▬▬▬
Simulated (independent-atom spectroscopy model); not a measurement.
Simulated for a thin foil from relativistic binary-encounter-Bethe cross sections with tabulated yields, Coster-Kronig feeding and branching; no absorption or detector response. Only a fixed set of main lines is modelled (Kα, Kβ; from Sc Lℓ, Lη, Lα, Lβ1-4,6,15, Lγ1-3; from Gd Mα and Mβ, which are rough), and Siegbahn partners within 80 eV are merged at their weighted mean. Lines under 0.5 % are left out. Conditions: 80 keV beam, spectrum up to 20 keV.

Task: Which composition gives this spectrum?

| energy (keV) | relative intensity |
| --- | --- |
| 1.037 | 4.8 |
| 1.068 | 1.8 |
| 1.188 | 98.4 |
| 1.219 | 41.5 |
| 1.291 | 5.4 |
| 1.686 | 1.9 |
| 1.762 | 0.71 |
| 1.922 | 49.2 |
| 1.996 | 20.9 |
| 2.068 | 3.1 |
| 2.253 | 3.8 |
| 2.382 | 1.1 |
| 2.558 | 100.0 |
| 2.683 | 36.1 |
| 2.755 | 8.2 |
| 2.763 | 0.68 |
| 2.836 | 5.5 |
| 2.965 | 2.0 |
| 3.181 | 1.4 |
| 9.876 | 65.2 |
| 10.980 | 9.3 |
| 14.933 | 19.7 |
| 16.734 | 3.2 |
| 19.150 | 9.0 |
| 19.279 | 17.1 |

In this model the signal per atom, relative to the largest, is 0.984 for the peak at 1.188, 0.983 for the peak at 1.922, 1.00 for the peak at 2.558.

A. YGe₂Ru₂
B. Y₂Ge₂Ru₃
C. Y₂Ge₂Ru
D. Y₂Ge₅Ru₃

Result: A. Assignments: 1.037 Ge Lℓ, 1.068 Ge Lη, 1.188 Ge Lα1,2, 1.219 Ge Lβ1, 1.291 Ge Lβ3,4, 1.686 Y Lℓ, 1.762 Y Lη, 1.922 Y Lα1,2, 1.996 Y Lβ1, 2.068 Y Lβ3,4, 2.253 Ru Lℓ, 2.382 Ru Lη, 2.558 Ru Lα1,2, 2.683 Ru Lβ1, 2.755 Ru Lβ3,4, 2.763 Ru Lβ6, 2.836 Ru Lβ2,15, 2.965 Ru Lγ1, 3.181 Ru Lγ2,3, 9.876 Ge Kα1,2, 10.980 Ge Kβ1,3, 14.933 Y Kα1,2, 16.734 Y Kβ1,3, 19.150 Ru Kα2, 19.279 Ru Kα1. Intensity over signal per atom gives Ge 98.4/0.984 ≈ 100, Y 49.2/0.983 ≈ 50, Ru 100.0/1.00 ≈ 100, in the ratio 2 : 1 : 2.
▬▬▬

Transcribe the lines from the first line of the records through the line that contains "D. Y₂Ge₅Ru₃", both included, and add nothing else.

Written answer »
Simulated (independent-atom spectroscopy model); not a measurement.
Simulated for a thin foil from relativistic binary-encounter-Bethe cross sections with tabulated yields, Coster-Kronig feeding and branching; no absorption or detector response. Only a fixed set of main lines is modelled (Kα, Kβ; from Sc Lℓ, Lη, Lα, Lβ1-4,6,15, Lγ1-3; from Gd Mα and Mβ, which are rough), and Siegbahn partners within 80 eV are merged at their weighted mean. Lines under 0.5 % are left out. Conditions: 80 keV beam, spectrum up to 20 keV.

Task: Which composition gives this spectrum?

| energy (keV) | relative intensity |
| --- | --- |
| 1.037 | 4.8 |
| 1.068 | 1.8 |
| 1.188 | 98.4 |
| 1.219 | 41.5 |
| 1.291 | 5.4 |
| 1.686 | 1.9 |
| 1.762 | 0.71 |
| 1.922 | 49.2 |
| 1.996 | 20.9 |
| 2.068 | 3.1 |
| 2.253 | 3.8 |
| 2.382 | 1.1 |
| 2.558 | 100.0 |
| 2.683 | 36.1 |
| 2.755 | 8.2 |
| 2.763 | 0.68 |
| 2.836 | 5.5 |
| 2.965 | 2.0 |
| 3.181 | 1.4 |
| 9.876 | 65.2 |
| 10.980 | 9.3 |
| 14.933 | 19.7 |
| 16.734 | 3.2 |
| 19.150 | 9.0 |
| 19.279 | 17.1 |

In this model the signal per atom, relative to the largest, is 0.984 for the peak at 1.188, 0.983 for the peak at 1.922, 1.00 for the peak at 2.558.

A. YGe₂Ru₂
B. Y₂Ge₂Ru₃
C. Y₂Ge₂Ru
D. Y₂Ge₅Ru₃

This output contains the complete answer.